**Brief**
Transcribe the records below line by line, exactly as they read.

/---

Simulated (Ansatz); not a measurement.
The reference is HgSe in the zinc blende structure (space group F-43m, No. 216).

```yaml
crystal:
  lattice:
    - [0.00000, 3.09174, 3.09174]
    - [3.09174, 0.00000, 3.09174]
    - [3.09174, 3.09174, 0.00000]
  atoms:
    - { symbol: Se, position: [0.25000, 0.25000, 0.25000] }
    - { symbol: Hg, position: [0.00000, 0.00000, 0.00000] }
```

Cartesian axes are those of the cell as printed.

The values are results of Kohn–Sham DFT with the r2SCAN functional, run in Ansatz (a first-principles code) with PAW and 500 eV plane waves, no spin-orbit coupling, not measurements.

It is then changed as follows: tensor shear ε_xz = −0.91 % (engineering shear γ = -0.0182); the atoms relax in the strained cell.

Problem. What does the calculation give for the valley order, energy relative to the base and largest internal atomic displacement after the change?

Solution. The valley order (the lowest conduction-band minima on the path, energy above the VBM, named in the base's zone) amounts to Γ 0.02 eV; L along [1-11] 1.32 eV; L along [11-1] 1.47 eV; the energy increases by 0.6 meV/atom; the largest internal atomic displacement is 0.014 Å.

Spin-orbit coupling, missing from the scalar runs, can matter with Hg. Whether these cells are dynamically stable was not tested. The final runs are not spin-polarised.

\---

**Answer space**
Simulated (Ansatz); not a measurement.
The reference is HgSe in the zinc blende structure (space group F-43m, No. 216).

```yaml
crystal:
  lattice:
    - [0.00000, 3.09174, 3.09174]
    - [3.09174, 0.00000, 3.09174]
    - [3.09174, 3.09174, 0.00000]
  atoms:
    - { symbol: Se, position: [0.25000, 0.25000, 0.25000] }
    - { symbol: Hg, position: [0.00000, 0.00000, 0.00000] }
```

Cartesian axes are those of the cell as printed.

The values are results of Kohn–Sham DFT with the r2SCAN functional, run in Ansatz (a first-principles code) with PAW and 500 eV plane waves, no spin-orbit coupling, not measurements.

It is then changed as follows: tensor shear ε_xz = −0.91 % (engineering shear γ = -0.0182); the atoms relax in the strained cell.

Problem. What does the calculation give for the valley order, energy relative to the base and largest internal atomic displacement after the change?

Solution. The valley order (the lowest conduction-band minima on the path, energy above the VBM, named in the base's zone) amounts to Γ 0.02 eV; L along [1-11] 1.32 eV; L along [11-1] 1.47 eV; the energy increases by 0.6 meV/atom; the largest internal atomic displacement is 0.014 Å.

Spin-orbit coupling, missing from the scalar runs, can matter with Hg. Whether these cells are dynamically stable was not tested. The final runs are not spin-polarised.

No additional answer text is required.